Provided records:
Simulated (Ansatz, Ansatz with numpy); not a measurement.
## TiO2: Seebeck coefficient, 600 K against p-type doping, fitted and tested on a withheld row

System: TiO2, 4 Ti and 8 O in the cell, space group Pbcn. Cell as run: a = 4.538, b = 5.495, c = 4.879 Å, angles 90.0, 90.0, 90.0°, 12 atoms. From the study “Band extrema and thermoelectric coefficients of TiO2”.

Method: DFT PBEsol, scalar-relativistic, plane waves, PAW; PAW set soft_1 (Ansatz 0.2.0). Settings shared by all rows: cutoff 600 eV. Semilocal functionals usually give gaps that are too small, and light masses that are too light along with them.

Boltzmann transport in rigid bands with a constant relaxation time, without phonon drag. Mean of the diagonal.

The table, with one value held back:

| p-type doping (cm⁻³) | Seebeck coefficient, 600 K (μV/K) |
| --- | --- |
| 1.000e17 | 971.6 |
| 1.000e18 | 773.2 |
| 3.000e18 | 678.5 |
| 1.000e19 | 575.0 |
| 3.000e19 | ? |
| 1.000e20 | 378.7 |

Work request:
From the first line of the entries above to the line with "## TiO2: Seebeck", please return every line exactly, keeping both ends.

Exercise output:
Simulated (Ansatz, Ansatz with numpy); not a measurement.
## TiO2: Seebeck coefficient, 600 K against p-type doping, fitted and tested on a withheld row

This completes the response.